= Action item =
Transcribe exactly everything in the data below from the line containing "# WSe2 in VASP: notebook" down to the line containing "the first run**", both lines included and nothing further.

==== Information given ====

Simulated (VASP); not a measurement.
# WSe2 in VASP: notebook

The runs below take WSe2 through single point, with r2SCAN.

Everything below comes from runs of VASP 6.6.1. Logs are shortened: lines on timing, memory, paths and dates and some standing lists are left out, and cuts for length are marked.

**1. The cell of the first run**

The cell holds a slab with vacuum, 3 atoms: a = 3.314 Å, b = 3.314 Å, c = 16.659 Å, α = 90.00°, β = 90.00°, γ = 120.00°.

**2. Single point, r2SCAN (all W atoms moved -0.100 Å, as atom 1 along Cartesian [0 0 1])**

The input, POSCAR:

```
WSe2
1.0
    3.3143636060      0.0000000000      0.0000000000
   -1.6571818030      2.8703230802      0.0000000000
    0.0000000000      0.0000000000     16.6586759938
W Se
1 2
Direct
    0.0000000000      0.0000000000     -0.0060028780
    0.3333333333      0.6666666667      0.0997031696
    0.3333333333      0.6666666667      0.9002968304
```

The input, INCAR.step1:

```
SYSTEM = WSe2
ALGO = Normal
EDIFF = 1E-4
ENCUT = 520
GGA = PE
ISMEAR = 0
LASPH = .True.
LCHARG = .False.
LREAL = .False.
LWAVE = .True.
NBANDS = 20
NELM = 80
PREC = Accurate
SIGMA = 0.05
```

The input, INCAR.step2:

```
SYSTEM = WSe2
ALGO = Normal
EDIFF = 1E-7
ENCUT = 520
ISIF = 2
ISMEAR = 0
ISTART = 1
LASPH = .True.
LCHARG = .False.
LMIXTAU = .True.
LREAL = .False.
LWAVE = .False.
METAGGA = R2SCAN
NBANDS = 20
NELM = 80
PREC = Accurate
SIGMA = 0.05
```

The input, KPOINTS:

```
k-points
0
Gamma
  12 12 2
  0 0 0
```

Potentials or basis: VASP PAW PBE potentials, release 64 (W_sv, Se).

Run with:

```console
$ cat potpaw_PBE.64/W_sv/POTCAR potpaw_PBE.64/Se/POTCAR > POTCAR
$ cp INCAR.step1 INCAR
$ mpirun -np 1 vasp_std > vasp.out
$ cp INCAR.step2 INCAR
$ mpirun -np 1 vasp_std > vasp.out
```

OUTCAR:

====

= Your response =
# WSe2 in VASP: notebook

The runs below take WSe2 through single point, with r2SCAN.

Everything below comes from runs of VASP 6.6.1. Logs are shortened: lines on timing, memory, paths and dates and some standing lists are left out, and cuts for length are marked.

**1. The cell of the first run**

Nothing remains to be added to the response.